- Data section
##########

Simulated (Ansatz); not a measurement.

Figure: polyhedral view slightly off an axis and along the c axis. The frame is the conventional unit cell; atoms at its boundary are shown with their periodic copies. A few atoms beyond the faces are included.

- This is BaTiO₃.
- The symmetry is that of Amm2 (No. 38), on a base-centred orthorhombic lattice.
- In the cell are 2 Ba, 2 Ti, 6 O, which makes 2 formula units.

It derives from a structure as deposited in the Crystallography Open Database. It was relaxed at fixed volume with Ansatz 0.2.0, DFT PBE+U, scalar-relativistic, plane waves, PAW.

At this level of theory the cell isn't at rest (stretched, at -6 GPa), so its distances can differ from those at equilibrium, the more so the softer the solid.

##########

- Work instruction
Repeat the listing exactly, keeping every word in place.

- Answer section
Simulated (Ansatz); not a measurement.

Figure: polyhedral view slightly off an axis and along the c axis. The frame is the conventional unit cell; atoms at its boundary are shown with their periodic copies. A few atoms beyond the faces are included.

- This is BaTiO₃.
- The symmetry is that of Amm2 (No. 38), on a base-centred orthorhombic lattice.
- In the cell are 2 Ba, 2 Ti, 6 O, which makes 2 formula units.

It derives from a structure as deposited in the Crystallography Open Database. It was relaxed at fixed volume with Ansatz 0.2.0, DFT PBE+U, scalar-relativistic, plane waves, PAW.

At this level of theory the cell isn't at rest (stretched, at -6 GPa), so its distances can differ from those at equilibrium, the more so the softer the solid.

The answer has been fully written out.